==== Supplied records

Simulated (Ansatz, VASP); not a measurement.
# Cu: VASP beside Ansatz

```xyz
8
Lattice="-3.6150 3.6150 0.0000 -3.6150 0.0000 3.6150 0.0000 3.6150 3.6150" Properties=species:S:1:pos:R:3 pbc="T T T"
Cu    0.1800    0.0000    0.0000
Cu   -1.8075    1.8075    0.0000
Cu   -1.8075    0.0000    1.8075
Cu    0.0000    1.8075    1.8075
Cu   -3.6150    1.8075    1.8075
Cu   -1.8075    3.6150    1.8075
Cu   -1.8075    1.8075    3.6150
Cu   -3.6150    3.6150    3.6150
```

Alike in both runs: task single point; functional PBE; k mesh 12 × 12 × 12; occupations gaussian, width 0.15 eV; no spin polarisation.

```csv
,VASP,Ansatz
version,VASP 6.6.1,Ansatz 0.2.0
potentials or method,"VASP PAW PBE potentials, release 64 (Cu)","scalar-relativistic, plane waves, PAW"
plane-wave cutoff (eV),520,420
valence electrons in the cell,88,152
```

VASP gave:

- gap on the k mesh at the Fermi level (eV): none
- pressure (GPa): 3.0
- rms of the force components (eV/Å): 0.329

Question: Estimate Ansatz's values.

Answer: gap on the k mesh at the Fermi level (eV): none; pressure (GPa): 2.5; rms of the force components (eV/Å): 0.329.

========

### Brief
Every line above must be reproduced exactly as it stands.

### Task answer
Simulated (Ansatz, VASP); not a measurement.
# Cu: VASP beside Ansatz

```xyz
8
Lattice="-3.6150 3.6150 0.0000 -3.6150 0.0000 3.6150 0.0000 3.6150 3.6150" Properties=species:S:1:pos:R:3 pbc="T T T"
Cu    0.1800    0.0000    0.0000
Cu   -1.8075    1.8075    0.0000
Cu   -1.8075    0.0000    1.8075
Cu    0.0000    1.8075    1.8075
Cu   -3.6150    1.8075    1.8075
Cu   -1.8075    3.6150    1.8075
Cu   -1.8075    1.8075    3.6150
Cu   -3.6150    3.6150    3.6150
```

Alike in both runs: task single point; functional PBE; k mesh 12 × 12 × 12; occupations gaussian, width 0.15 eV; no spin polarisation.

```csv
,VASP,Ansatz
version,VASP 6.6.1,Ansatz 0.2.0
potentials or method,"VASP PAW PBE potentials, release 64 (Cu)","scalar-relativistic, plane waves, PAW"
plane-wave cutoff (eV),520,420
valence electrons in the cell,88,152
```

VASP gave:

- gap on the k mesh at the Fermi level (eV): none
- pressure (GPa): 3.0
- rms of the force components (eV/Å): 0.329

Question: Estimate Ansatz's values.

Answer: gap on the k mesh at the Fermi level (eV): none; pressure (GPa): 2.5; rms of the force components (eV/Å): 0.329.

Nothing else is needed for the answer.